▸ Work item
Each line from the start of the data below through the one containing "Wanted: the number" must be reproduced exactly.

----- Study material

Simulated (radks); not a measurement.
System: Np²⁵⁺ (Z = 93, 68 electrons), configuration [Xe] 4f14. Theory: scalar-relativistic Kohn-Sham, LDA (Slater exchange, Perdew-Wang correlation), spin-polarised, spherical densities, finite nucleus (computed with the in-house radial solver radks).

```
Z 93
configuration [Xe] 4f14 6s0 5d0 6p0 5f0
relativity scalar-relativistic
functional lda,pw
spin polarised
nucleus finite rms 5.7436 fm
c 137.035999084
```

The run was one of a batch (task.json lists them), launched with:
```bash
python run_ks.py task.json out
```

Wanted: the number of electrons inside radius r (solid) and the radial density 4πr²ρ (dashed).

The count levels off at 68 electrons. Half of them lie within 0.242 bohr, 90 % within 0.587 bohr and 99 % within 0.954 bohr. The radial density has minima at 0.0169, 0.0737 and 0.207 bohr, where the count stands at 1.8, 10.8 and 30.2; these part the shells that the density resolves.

----------

▸ Your solution
Simulated (radks); not a measurement.
System: Np²⁵⁺ (Z = 93, 68 electrons), configuration [Xe] 4f14. Theory: scalar-relativistic Kohn-Sham, LDA (Slater exchange, Perdew-Wang correlation), spin-polarised, spherical densities, finite nucleus (computed with the in-house radial solver radks).

```
Z 93
configuration [Xe] 4f14 6s0 5d0 6p0 5f0
relativity scalar-relativistic
functional lda,pw
spin polarised
nucleus finite rms 5.7436 fm
c 137.035999084
```

The run was one of a batch (task.json lists them), launched with:
```bash
python run_ks.py task.json out
```

Wanted: the number of electrons inside radius r (solid) and the radial density 4πr²ρ (dashed).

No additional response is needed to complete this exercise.